- **Assigned task**
Present the data once more in exactly its original form.

- **Record excerpts**
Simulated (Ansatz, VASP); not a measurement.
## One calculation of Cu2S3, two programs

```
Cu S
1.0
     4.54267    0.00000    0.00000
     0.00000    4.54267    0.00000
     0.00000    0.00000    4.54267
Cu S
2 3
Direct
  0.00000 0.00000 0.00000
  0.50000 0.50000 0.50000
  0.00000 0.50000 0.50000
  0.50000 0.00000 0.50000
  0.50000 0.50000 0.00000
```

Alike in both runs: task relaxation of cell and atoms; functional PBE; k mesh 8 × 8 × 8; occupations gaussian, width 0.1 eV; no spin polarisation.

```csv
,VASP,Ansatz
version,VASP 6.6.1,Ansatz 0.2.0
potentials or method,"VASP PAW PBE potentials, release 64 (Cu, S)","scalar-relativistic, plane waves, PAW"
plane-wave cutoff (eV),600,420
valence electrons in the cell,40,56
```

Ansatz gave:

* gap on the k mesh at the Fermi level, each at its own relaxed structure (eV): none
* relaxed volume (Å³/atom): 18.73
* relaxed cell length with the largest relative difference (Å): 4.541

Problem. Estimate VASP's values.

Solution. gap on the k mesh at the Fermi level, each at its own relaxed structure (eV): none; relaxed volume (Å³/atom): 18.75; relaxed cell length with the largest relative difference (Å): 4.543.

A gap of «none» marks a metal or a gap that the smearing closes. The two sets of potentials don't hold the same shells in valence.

- **Response box**
Simulated (Ansatz, VASP); not a measurement.
## One calculation of Cu2S3, two programs

```
Cu S
1.0
     4.54267    0.00000    0.00000
     0.00000    4.54267    0.00000
     0.00000    0.00000    4.54267
Cu S
2 3
Direct
  0.00000 0.00000 0.00000
  0.50000 0.50000 0.50000
  0.00000 0.50000 0.50000
  0.50000 0.00000 0.50000
  0.50000 0.50000 0.00000
```

Alike in both runs: task relaxation of cell and atoms; functional PBE; k mesh 8 × 8 × 8; occupations gaussian, width 0.1 eV; no spin polarisation.

```csv
,VASP,Ansatz
version,VASP 6.6.1,Ansatz 0.2.0
potentials or method,"VASP PAW PBE potentials, release 64 (Cu, S)","scalar-relativistic, plane waves, PAW"
plane-wave cutoff (eV),600,420
valence electrons in the cell,40,56
```

Ansatz gave:

* gap on the k mesh at the Fermi level, each at its own relaxed structure (eV): none
* relaxed volume (Å³/atom): 18.73
* relaxed cell length with the largest relative difference (Å): 4.541

Problem. Estimate VASP's values.

Solution. gap on the k mesh at the Fermi level, each at its own relaxed structure (eV): none; relaxed volume (Å³/atom): 18.75; relaxed cell length with the largest relative difference (Å): 4.543.

A gap of «none» marks a metal or a gap that the smearing closes. The two sets of potentials don't hold the same shells in valence.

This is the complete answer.